• **Work item**: Copy every record exactly as it appears in the data below.

= Beginning of Section =

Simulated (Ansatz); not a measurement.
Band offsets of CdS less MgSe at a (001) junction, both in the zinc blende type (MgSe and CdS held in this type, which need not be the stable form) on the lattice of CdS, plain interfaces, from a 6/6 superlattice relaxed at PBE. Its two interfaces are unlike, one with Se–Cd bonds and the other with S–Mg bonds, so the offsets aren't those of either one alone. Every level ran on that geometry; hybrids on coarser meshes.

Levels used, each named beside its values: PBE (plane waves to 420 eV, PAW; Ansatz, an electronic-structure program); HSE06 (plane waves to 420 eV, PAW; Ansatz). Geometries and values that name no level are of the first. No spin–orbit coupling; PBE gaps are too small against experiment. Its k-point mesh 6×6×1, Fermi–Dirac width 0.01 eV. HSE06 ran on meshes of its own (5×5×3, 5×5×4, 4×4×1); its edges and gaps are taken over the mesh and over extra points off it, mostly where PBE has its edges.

= End of Section =

• **Response**:
Simulated (Ansatz); not a measurement.
Band offsets of CdS less MgSe at a (001) junction, both in the zinc blende type (MgSe and CdS held in this type, which need not be the stable form) on the lattice of CdS, plain interfaces, from a 6/6 superlattice relaxed at PBE. Its two interfaces are unlike, one with Se–Cd bonds and the other with S–Mg bonds, so the offsets aren't those of either one alone. Every level ran on that geometry; hybrids on coarser meshes.

Levels used, each named beside its values: PBE (plane waves to 420 eV, PAW; Ansatz, an electronic-structure program); HSE06 (plane waves to 420 eV, PAW; Ansatz). Geometries and values that name no level are of the first. No spin–orbit coupling; PBE gaps are too small against experiment. Its k-point mesh 6×6×1, Fermi–Dirac width 0.01 eV. HSE06 ran on meshes of its own (5×5×3, 5×5×4, 4×4×1); its edges and gaps are taken over the mesh and over extra points off it, mostly where PBE has its edges.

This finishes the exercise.